■ Exercise: In the material below, find the line with "-2.71 | +0.077 |" and the line with "0.203 | -0.0108 |", then output those two lines and every line between them, exactly.

■ Material supplied:
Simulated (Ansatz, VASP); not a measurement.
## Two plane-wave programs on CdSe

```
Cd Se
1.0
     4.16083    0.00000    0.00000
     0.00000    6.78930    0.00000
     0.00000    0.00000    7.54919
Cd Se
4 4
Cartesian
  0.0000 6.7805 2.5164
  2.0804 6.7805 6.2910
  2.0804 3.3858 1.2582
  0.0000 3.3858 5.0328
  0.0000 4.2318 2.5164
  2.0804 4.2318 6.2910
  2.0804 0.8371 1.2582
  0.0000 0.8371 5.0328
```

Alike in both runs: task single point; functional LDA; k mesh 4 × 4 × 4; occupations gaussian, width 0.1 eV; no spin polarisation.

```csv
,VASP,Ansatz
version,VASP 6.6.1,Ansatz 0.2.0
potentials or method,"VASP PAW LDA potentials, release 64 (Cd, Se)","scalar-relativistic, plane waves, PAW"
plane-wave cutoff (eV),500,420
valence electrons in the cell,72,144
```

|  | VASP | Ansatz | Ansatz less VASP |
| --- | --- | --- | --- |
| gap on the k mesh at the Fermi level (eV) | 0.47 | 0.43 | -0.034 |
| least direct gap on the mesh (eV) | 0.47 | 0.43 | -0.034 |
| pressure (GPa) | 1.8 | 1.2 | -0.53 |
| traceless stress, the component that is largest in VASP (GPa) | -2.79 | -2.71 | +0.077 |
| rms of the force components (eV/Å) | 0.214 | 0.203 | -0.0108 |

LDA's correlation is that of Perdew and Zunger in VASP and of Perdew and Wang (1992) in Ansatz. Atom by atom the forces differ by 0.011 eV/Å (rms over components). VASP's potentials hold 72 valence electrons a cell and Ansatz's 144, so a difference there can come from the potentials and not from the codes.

■ Answer area:
| traceless stress, the component that is largest in VASP (GPa) | -2.79 | -2.71 | +0.077 |
| rms of the force components (eV/Å) | 0.214 | 0.203 | -0.0108 |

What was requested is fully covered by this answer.